____ Information given
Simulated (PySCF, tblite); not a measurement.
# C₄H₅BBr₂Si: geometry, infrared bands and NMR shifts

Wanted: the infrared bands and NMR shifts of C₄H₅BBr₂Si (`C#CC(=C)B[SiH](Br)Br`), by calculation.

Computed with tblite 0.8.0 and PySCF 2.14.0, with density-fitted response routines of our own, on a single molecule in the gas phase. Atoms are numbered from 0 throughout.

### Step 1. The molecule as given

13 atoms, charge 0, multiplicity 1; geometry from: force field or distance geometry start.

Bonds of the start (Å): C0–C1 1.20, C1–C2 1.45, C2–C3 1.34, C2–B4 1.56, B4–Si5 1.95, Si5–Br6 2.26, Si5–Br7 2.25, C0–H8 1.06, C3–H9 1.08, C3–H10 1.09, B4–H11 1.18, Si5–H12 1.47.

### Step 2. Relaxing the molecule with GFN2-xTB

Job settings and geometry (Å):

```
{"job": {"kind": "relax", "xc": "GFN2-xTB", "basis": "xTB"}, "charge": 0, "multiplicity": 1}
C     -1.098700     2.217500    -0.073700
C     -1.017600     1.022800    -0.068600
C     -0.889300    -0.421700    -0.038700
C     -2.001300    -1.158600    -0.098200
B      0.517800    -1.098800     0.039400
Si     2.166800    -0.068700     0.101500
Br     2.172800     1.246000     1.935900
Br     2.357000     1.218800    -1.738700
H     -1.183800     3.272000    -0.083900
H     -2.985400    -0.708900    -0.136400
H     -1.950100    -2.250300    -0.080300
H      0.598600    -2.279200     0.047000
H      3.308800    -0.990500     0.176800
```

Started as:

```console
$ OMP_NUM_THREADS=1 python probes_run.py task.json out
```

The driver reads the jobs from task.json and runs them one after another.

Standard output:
________

Only the lines from the beginning of the material to the line containing "13 atoms, charge" should be echoed, verbatim and in full.

Simulated (PySCF, tblite); not a measurement.
# C₄H₅BBr₂Si: geometry, infrared bands and NMR shifts

Wanted: the infrared bands and NMR shifts of C₄H₅BBr₂Si (`C#CC(=C)B[SiH](Br)Br`), by calculation.

Computed with tblite 0.8.0 and PySCF 2.14.0, with density-fitted response routines of our own, on a single molecule in the gas phase. Atoms are numbered from 0 throughout.

### Step 1. The molecule as given

13 atoms, charge 0, multiplicity 1; geometry from: force field or distance geometry start.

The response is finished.